▶ **Records provided**:
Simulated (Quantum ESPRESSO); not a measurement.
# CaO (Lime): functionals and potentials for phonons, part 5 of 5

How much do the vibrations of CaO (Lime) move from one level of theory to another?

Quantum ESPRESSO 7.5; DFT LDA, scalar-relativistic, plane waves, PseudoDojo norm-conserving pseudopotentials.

▶ **Required action**:
Repeat the full set of records above character for character.

▶ **Exercise response**:
Simulated (Quantum ESPRESSO); not a measurement.
# CaO (Lime): functionals and potentials for phonons, part 5 of 5

How much do the vibrations of CaO (Lime) move from one level of theory to another?

Quantum ESPRESSO 7.5; DFT LDA, scalar-relativistic, plane waves, PseudoDojo norm-conserving pseudopotentials.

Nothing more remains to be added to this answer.